— ASSIGNED TASK —
Please return only the lines from the one holding "Space group Pn-3m:1" through the one holding "The lowest database", exactly as they appear in the records below, both ends included.

─── DATA UNDER STUDY ───

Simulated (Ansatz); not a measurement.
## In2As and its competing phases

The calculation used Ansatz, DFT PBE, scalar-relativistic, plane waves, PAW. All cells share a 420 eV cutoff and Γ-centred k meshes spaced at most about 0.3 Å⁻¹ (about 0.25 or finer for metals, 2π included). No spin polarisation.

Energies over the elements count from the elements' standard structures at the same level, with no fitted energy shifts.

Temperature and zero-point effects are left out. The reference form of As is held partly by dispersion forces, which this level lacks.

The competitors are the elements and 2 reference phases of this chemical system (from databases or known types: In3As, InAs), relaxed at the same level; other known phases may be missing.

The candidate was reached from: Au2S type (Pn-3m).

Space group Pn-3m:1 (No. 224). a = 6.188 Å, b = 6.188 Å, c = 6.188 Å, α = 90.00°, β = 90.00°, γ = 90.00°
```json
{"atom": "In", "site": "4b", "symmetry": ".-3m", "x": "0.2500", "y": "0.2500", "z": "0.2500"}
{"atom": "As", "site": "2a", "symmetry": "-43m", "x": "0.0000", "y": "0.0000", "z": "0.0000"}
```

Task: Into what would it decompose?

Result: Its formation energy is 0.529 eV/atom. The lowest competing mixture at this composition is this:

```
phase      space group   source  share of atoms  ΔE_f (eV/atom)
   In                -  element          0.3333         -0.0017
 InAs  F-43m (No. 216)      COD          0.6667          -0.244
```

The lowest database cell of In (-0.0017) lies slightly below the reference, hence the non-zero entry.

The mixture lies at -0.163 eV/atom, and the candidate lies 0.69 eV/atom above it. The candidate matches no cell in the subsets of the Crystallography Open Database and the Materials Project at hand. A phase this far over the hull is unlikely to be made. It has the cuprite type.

───

— TASK ANSWER —
Space group Pn-3m:1 (No. 224). a = 6.188 Å, b = 6.188 Å, c = 6.188 Å, α = 90.00°, β = 90.00°, γ = 90.00°
```json
{"atom": "In", "site": "4b", "symmetry": ".-3m", "x": "0.2500", "y": "0.2500", "z": "0.2500"}
{"atom": "As", "site": "2a", "symmetry": "-43m", "x": "0.0000", "y": "0.0000", "z": "0.0000"}
```

Task: Into what would it decompose?

Result: Its formation energy is 0.529 eV/atom. The lowest competing mixture at this composition is this:

```
phase      space group   source  share of atoms  ΔE_f (eV/atom)
   In                -  element          0.3333         -0.0017
 InAs  F-43m (No. 216)      COD          0.6667          -0.244
```

The lowest database cell of In (-0.0017) lies slightly below the reference, hence the non-zero entry.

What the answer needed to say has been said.